▶ Brief
Give again the entries below exactly, beginning at the first line and ending at the line with "Computed with PBE".

▶ Information shown
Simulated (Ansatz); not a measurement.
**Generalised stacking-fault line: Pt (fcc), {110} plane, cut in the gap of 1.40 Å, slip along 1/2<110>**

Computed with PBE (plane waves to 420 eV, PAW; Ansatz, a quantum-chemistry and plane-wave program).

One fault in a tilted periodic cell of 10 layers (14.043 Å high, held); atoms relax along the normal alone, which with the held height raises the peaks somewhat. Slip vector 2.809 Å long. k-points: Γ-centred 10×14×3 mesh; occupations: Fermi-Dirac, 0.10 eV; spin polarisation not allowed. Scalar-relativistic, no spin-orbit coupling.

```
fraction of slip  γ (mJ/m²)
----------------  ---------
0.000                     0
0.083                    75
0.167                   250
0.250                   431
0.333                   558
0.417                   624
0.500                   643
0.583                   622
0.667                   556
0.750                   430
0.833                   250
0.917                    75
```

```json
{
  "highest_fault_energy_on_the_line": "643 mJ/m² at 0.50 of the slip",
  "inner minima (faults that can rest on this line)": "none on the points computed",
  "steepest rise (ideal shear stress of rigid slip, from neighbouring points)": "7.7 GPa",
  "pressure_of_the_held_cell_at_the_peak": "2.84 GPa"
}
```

▶ Solution
Simulated (Ansatz); not a measurement.
**Generalised stacking-fault line: Pt (fcc), {110} plane, cut in the gap of 1.40 Å, slip along 1/2<110>**

Computed with PBE (plane waves to 420 eV, PAW; Ansatz, a quantum-chemistry and plane-wave program).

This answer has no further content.